When you have read the listing, copy all of it without any change.

Record set section start

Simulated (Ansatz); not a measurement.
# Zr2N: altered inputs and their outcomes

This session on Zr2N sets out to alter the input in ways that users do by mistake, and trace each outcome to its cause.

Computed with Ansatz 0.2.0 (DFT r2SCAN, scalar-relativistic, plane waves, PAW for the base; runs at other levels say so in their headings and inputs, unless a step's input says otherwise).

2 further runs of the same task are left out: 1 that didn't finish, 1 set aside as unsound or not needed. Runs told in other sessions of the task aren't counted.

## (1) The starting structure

Record set section end

- **Response**
Simulated (Ansatz); not a measurement.
# Zr2N: altered inputs and their outcomes

This session on Zr2N sets out to alter the input in ways that users do by mistake, and trace each outcome to its cause.

Computed with Ansatz 0.2.0 (DFT r2SCAN, scalar-relativistic, plane waves, PAW for the base; runs at other levels say so in their headings and inputs, unless a step's input says otherwise).

2 further runs of the same task are left out: 1 that didn't finish, 1 set aside as unsound or not needed. Runs told in other sessions of the task aren't counted.

## (1) The starting structure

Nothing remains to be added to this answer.